== Excerpted records
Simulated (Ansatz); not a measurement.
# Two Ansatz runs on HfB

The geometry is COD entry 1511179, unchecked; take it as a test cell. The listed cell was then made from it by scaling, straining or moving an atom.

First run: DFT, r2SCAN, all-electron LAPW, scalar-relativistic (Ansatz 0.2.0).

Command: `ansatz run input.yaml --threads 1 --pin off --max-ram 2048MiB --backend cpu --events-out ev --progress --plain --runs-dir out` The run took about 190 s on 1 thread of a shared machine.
====

## Brief:
Your reply should contain every entry, repeated exactly.

## Your response:
Simulated (Ansatz); not a measurement.
# Two Ansatz runs on HfB

The geometry is COD entry 1511179, unchecked; take it as a test cell. The listed cell was then made from it by scaling, straining or moving an atom.

First run: DFT, r2SCAN, all-electron LAPW, scalar-relativistic (Ansatz 0.2.0).

Command: `ansatz run input.yaml --threads 1 --pin off --max-ram 2048MiB --backend cpu --events-out ev --progress --plain --runs-dir out` The run took about 190 s on 1 thread of a shared machine.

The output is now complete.